★ ★ ★ ★ ★ ★ ★
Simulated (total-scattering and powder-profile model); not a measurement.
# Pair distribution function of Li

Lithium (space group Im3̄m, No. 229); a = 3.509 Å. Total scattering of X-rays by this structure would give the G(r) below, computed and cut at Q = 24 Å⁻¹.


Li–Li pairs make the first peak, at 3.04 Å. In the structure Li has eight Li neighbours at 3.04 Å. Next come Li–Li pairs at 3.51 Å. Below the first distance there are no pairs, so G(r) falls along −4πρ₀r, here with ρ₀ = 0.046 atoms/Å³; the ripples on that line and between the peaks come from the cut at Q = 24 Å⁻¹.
★ ★ ★ ★ ★ ★ ★

• [Requirement]:
Write out exactly the lines above from the line with "# Pair distribution function of Li" through the line with "Lithium (space group", both of them included, and leave out all other lines.

• [Reply]:
# Pair distribution function of Li

Lithium (space group Im3̄m, No. 229); a = 3.509 Å. Total scattering of X-rays by this structure would give the G(r) below, computed and cut at Q = 24 Å⁻¹.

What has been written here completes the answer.